═══ DATA FOR REVIEW ═══

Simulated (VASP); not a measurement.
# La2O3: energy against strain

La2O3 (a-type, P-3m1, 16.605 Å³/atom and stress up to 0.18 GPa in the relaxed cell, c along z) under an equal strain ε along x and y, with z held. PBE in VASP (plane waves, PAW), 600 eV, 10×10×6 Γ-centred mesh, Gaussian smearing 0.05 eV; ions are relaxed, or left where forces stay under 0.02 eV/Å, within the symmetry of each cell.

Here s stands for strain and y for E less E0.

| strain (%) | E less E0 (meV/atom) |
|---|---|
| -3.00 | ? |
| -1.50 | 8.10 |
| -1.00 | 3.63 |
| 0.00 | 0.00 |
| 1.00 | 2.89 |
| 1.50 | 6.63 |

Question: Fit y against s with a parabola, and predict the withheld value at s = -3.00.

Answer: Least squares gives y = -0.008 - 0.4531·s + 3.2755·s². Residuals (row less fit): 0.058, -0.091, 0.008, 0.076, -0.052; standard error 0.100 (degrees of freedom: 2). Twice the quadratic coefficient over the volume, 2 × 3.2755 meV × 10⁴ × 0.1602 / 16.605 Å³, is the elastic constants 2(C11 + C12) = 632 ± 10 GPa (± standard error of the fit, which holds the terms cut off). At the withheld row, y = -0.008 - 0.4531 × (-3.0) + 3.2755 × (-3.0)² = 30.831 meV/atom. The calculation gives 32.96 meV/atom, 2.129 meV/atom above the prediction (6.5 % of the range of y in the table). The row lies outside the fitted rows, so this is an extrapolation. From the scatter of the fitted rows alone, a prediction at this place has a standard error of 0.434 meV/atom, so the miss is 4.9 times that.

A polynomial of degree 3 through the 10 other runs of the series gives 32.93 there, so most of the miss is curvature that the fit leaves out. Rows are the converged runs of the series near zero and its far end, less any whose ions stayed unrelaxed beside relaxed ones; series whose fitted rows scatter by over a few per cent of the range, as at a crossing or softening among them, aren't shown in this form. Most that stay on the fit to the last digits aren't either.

═══

## [REQUIRED ACTION]
Stop after the line containing "-1.50 | 8.10 |": print exactly the lines from the start of the entries above up to it, that line included.

## [REPLY]
Simulated (VASP); not a measurement.
# La2O3: energy against strain

La2O3 (a-type, P-3m1, 16.605 Å³/atom and stress up to 0.18 GPa in the relaxed cell, c along z) under an equal strain ε along x and y, with z held. PBE in VASP (plane waves, PAW), 600 eV, 10×10×6 Γ-centred mesh, Gaussian smearing 0.05 eV; ions are relaxed, or left where forces stay under 0.02 eV/Å, within the symmetry of each cell.

Here s stands for strain and y for E less E0.

| strain (%) | E less E0 (meV/atom) |
|---|---|
| -3.00 | ? |
| -1.50 | 8.10 |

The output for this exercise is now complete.